*** Block opens ***
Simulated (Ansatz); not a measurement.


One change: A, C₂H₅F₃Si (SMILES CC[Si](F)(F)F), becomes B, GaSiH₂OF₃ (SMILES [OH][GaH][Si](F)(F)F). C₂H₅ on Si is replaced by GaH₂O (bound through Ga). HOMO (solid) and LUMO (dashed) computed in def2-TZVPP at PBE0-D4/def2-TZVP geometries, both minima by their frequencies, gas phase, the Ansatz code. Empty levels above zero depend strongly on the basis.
*** Block closes ***

▶ **Work task**: Transcribe the material above in its entirety. Match it exactly.

▶ **Exercise output**:
Simulated (Ansatz); not a measurement.


One change: A, C₂H₅F₃Si (SMILES CC[Si](F)(F)F), becomes B, GaSiH₂OF₃ (SMILES [OH][GaH][Si](F)(F)F). C₂H₅ on Si is replaced by GaH₂O (bound through Ga). HOMO (solid) and LUMO (dashed) computed in def2-TZVPP at PBE0-D4/def2-TZVP geometries, both minima by their frequencies, gas phase, the Ansatz code. Empty levels above zero depend strongly on the basis.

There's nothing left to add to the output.